**WORK TASK**. Output the listing in full. Every line stays exactly as it is.

**MATERIAL PROVIDED**.
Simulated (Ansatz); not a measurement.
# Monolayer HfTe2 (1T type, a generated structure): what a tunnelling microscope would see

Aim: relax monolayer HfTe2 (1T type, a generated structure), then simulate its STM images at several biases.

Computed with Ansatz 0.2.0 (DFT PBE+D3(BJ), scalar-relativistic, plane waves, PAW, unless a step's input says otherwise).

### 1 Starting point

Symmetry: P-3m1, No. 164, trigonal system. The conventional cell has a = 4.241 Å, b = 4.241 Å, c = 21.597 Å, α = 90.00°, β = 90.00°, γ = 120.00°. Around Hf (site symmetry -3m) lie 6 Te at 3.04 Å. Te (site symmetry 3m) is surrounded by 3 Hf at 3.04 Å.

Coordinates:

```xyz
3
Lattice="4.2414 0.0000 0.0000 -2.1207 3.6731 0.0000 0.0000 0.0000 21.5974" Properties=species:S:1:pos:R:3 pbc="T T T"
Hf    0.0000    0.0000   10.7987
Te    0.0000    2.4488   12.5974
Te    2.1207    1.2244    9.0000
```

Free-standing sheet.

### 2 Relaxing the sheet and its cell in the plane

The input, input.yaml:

**SOLUTION**.
Simulated (Ansatz); not a measurement.
# Monolayer HfTe2 (1T type, a generated structure): what a tunnelling microscope would see

Aim: relax monolayer HfTe2 (1T type, a generated structure), then simulate its STM images at several biases.

Computed with Ansatz 0.2.0 (DFT PBE+D3(BJ), scalar-relativistic, plane waves, PAW, unless a step's input says otherwise).

### 1 Starting point

Symmetry: P-3m1, No. 164, trigonal system. The conventional cell has a = 4.241 Å, b = 4.241 Å, c = 21.597 Å, α = 90.00°, β = 90.00°, γ = 120.00°. Around Hf (site symmetry -3m) lie 6 Te at 3.04 Å. Te (site symmetry 3m) is surrounded by 3 Hf at 3.04 Å.

Coordinates:

```xyz
3
Lattice="4.2414 0.0000 0.0000 -2.1207 3.6731 0.0000 0.0000 0.0000 21.5974" Properties=species:S:1:pos:R:3 pbc="T T T"
Hf    0.0000    0.0000   10.7987
Te    0.0000    2.4488   12.5974
Te    2.1207    1.2244    9.0000
```

Free-standing sheet.

### 2 Relaxing the sheet and its cell in the plane

The input, input.yaml:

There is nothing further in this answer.